▶ [ACTION ITEM]:
Copy out the entries below exactly as they stand, but only from the line containing "Which H atom is the least" through the line containing "H15 | 27.36 |".

▶ [EXCERPTED DATA]:
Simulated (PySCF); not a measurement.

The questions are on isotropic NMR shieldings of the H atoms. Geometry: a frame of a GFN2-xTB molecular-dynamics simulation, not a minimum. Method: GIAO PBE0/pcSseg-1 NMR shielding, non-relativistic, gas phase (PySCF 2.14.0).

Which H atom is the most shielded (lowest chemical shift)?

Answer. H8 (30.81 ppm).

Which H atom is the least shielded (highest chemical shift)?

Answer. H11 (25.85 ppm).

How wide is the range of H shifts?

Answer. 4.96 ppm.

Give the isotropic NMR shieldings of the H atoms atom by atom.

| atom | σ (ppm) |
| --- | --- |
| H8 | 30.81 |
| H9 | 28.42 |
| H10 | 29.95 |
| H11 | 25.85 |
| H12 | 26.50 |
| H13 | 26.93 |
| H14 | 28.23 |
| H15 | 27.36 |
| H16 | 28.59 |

▶ [WRITTEN RESPONSE]:
Which H atom is the least shielded (highest chemical shift)?

Answer. H11 (25.85 ppm).

How wide is the range of H shifts?

Answer. 4.96 ppm.

Give the isotropic NMR shieldings of the H atoms atom by atom.

| atom | σ (ppm) |
| --- | --- |
| H8 | 30.81 |
| H9 | 28.42 |
| H10 | 29.95 |
| H11 | 25.85 |
| H12 | 26.50 |
| H13 | 26.93 |
| H14 | 28.23 |
| H15 | 27.36 |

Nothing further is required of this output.